> [Exercise]: Extract the first line through the line containing "All numbers below" from the listing below, exactly as written.

◆ ◆ ◆ ◆ ◆ ◆ ◆

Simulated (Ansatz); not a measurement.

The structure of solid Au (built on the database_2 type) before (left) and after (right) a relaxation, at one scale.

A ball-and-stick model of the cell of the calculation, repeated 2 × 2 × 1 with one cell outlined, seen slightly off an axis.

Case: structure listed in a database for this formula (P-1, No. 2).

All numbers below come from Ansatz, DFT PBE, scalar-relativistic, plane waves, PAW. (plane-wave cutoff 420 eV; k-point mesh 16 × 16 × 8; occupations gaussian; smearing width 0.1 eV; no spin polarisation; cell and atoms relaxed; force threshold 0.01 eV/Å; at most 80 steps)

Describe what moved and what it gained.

◆ ◆ ◆ ◆ ◆ ◆ ◆

> [Answer space]:
Simulated (Ansatz); not a measurement.

The structure of solid Au (built on the database_2 type) before (left) and after (right) a relaxation, at one scale.

A ball-and-stick model of the cell of the calculation, repeated 2 × 2 × 1 with one cell outlined, seen slightly off an axis.

Case: structure listed in a database for this formula (P-1, No. 2).

All numbers below come from Ansatz, DFT PBE, scalar-relativistic, plane waves, PAW. (plane-wave cutoff 420 eV; k-point mesh 16 × 16 × 8; occupations gaussian; smearing width 0.1 eV; no spin polarisation; cell and atoms relaxed; force threshold 0.01 eV/Å; at most 80 steps)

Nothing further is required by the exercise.